- **Assignment**
What is needed here is an exact copy of every entry.

- **Data extract**

++++++++

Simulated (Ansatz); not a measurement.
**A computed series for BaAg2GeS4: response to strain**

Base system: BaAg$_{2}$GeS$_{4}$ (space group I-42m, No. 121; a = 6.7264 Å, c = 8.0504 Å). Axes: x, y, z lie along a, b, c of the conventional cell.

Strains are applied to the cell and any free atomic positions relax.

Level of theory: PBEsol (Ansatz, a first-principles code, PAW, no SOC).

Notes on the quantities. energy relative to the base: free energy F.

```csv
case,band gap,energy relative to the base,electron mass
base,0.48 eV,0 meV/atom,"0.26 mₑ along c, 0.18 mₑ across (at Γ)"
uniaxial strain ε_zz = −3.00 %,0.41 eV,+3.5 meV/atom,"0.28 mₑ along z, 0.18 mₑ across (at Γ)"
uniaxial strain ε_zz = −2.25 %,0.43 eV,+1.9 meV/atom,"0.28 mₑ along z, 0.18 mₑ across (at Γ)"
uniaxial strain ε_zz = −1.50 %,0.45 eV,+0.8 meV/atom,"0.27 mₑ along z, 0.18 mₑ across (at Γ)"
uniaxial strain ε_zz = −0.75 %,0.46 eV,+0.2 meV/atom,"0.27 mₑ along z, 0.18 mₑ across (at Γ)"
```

++++++++

- **Task answer**
Simulated (Ansatz); not a measurement.
**A computed series for BaAg2GeS4: response to strain**

Base system: BaAg$_{2}$GeS$_{4}$ (space group I-42m, No. 121; a = 6.7264 Å, c = 8.0504 Å). Axes: x, y, z lie along a, b, c of the conventional cell.

Strains are applied to the cell and any free atomic positions relax.

Level of theory: PBEsol (Ansatz, a first-principles code, PAW, no SOC).

Notes on the quantities. energy relative to the base: free energy F.

```csv
case,band gap,energy relative to the base,electron mass
base,0.48 eV,0 meV/atom,"0.26 mₑ along c, 0.18 mₑ across (at Γ)"
uniaxial strain ε_zz = −3.00 %,0.41 eV,+3.5 meV/atom,"0.28 mₑ along z, 0.18 mₑ across (at Γ)"
uniaxial strain ε_zz = −2.25 %,0.43 eV,+1.9 meV/atom,"0.28 mₑ along z, 0.18 mₑ across (at Γ)"
uniaxial strain ε_zz = −1.50 %,0.45 eV,+0.8 meV/atom,"0.27 mₑ along z, 0.18 mₑ across (at Γ)"
uniaxial strain ε_zz = −0.75 %,0.46 eV,+0.2 meV/atom,"0.27 mₑ along z, 0.18 mₑ across (at Γ)"
```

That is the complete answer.